● Brief: With both ends included, repeat exactly the lines of the entries below from the one containing "(1) How do the" down to the one containing "The neighbours move", and no others.

§ §

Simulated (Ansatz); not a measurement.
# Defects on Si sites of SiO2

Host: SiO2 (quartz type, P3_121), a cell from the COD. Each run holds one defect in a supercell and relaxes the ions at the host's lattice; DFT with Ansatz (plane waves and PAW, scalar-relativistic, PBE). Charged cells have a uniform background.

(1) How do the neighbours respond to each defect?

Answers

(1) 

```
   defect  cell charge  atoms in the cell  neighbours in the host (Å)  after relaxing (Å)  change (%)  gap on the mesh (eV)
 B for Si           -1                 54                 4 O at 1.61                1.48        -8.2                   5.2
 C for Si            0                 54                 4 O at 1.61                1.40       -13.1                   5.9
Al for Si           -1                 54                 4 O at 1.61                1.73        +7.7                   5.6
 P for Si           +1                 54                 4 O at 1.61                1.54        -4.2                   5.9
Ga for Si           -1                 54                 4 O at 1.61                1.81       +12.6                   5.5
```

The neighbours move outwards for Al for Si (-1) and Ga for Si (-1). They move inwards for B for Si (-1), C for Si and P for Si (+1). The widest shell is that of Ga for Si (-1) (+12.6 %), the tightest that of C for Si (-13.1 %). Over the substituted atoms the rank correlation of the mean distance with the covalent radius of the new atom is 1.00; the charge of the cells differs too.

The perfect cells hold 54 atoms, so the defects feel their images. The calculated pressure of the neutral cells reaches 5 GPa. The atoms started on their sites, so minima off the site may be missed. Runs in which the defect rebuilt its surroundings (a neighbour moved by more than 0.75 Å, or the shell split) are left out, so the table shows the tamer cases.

§ §

● Answer box:
(1) How do the neighbours respond to each defect?

Answers

(1) 

```
   defect  cell charge  atoms in the cell  neighbours in the host (Å)  after relaxing (Å)  change (%)  gap on the mesh (eV)
 B for Si           -1                 54                 4 O at 1.61                1.48        -8.2                   5.2
 C for Si            0                 54                 4 O at 1.61                1.40       -13.1                   5.9
Al for Si           -1                 54                 4 O at 1.61                1.73        +7.7                   5.6
 P for Si           +1                 54                 4 O at 1.61                1.54        -4.2                   5.9
Ga for Si           -1                 54                 4 O at 1.61                1.81       +12.6                   5.5
```

The neighbours move outwards for Al for Si (-1) and Ga for Si (-1). They move inwards for B for Si (-1), C for Si and P for Si (+1). The widest shell is that of Ga for Si (-1) (+12.6 %), the tightest that of C for Si (-13.1 %). Over the substituted atoms the rank correlation of the mean distance with the covalent radius of the new atom is 1.00; the charge of the cells differs too.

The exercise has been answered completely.